Brief -> Every line from the start of the records below to the line containing "Method of the" should be retyped exactly, that line included, and no others.

┄┄┄┄┄┄┄┄┄┄
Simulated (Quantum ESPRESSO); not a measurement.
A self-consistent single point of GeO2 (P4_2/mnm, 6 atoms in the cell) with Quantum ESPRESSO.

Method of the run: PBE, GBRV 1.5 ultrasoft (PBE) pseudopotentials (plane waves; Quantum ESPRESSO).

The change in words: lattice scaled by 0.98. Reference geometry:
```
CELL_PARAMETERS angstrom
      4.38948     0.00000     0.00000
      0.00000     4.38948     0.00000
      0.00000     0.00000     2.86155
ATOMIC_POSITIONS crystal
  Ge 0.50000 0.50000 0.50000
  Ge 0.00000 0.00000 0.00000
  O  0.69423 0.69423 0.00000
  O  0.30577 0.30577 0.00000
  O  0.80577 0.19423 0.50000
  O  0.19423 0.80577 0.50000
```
┄┄┄┄┄┄┄┄┄┄

Your response ->
Simulated (Quantum ESPRESSO); not a measurement.
A self-consistent single point of GeO2 (P4_2/mnm, 6 atoms in the cell) with Quantum ESPRESSO.

Method of the run: PBE, GBRV 1.5 ultrasoft (PBE) pseudopotentials (plane waves; Quantum ESPRESSO).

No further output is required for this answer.